## ASSIGNED TASK
Would you output each record exactly as it stands?

## DATASET EXCERPTS
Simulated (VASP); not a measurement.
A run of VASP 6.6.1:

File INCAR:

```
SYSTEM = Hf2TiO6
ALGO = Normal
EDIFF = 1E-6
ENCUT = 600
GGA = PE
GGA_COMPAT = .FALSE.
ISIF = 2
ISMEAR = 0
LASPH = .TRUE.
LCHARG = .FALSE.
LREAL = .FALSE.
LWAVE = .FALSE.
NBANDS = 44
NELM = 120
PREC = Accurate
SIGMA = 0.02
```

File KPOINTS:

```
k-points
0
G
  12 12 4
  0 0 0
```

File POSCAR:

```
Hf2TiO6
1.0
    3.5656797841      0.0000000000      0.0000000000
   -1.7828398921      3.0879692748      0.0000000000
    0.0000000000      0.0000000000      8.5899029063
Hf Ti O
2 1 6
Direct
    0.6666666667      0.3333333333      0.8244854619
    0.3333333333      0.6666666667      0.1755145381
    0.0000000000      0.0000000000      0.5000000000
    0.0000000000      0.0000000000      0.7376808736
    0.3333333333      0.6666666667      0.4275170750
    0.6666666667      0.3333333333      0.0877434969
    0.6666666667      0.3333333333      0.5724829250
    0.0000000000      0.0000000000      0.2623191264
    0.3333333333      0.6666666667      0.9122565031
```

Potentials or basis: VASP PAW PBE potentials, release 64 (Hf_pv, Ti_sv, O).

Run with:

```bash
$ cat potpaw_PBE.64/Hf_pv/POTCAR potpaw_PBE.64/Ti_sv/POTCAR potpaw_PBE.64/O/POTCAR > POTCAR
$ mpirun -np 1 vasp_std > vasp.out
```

## WRITTEN SOLUTION
Simulated (VASP); not a measurement.
A run of VASP 6.6.1:

File INCAR:

```
SYSTEM = Hf2TiO6
ALGO = Normal
EDIFF = 1E-6
ENCUT = 600
GGA = PE
GGA_COMPAT = .FALSE.
ISIF = 2
ISMEAR = 0
LASPH = .TRUE.
LCHARG = .FALSE.
LREAL = .FALSE.
LWAVE = .FALSE.
NBANDS = 44
NELM = 120
PREC = Accurate
SIGMA = 0.02
```

File KPOINTS:

```
k-points
0
G
  12 12 4
  0 0 0
```

File POSCAR:

```
Hf2TiO6
1.0
    3.5656797841      0.0000000000      0.0000000000
   -1.7828398921      3.0879692748      0.0000000000
    0.0000000000      0.0000000000      8.5899029063
Hf Ti O
2 1 6
Direct
    0.6666666667      0.3333333333      0.8244854619
    0.3333333333      0.6666666667      0.1755145381
    0.0000000000      0.0000000000      0.5000000000
    0.0000000000      0.0000000000      0.7376808736
    0.3333333333      0.6666666667      0.4275170750
    0.6666666667      0.3333333333      0.0877434969
    0.6666666667      0.3333333333      0.5724829250
    0.0000000000      0.0000000000      0.2623191264
    0.3333333333      0.6666666667      0.9122565031
```

Potentials or basis: VASP PAW PBE potentials, release 64 (Hf_pv, Ti_sv, O).

Run with:

```bash
$ cat potpaw_PBE.64/Hf_pv/POTCAR potpaw_PBE.64/Ti_sv/POTCAR potpaw_PBE.64/O/POTCAR > POTCAR
$ mpirun -np 1 vasp_std > vasp.out
```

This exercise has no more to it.